:: Exercise ::
Output the records exactly, every one of them.

:: Provided data ::
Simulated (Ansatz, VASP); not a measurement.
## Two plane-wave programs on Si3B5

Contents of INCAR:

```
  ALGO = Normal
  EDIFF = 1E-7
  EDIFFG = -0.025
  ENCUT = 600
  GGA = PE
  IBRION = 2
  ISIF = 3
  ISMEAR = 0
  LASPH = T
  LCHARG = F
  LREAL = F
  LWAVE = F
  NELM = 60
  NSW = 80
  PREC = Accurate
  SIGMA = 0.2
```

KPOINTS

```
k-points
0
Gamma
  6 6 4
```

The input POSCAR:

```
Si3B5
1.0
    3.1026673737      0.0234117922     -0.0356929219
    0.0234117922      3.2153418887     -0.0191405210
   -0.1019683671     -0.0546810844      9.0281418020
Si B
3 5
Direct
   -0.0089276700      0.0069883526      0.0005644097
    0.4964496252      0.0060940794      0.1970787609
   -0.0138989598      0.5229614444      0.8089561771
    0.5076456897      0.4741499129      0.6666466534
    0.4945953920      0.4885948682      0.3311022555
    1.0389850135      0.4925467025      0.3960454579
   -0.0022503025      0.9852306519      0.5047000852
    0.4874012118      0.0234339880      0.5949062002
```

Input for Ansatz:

:: Task answer ::
Simulated (Ansatz, VASP); not a measurement.
## Two plane-wave programs on Si3B5

Contents of INCAR:

```
  ALGO = Normal
  EDIFF = 1E-7
  EDIFFG = -0.025
  ENCUT = 600
  GGA = PE
  IBRION = 2
  ISIF = 3
  ISMEAR = 0
  LASPH = T
  LCHARG = F
  LREAL = F
  LWAVE = F
  NELM = 60
  NSW = 80
  PREC = Accurate
  SIGMA = 0.2
```

KPOINTS

```
k-points
0
Gamma
  6 6 4
```

The input POSCAR:

```
Si3B5
1.0
    3.1026673737      0.0234117922     -0.0356929219
    0.0234117922      3.2153418887     -0.0191405210
   -0.1019683671     -0.0546810844      9.0281418020
Si B
3 5
Direct
   -0.0089276700      0.0069883526      0.0005644097
    0.4964496252      0.0060940794      0.1970787609
   -0.0138989598      0.5229614444      0.8089561771
    0.5076456897      0.4741499129      0.6666466534
    0.4945953920      0.4885948682      0.3311022555
    1.0389850135      0.4925467025      0.3960454579
   -0.0022503025      0.9852306519      0.5047000852
    0.4874012118      0.0234339880      0.5949062002
```

Input for Ansatz:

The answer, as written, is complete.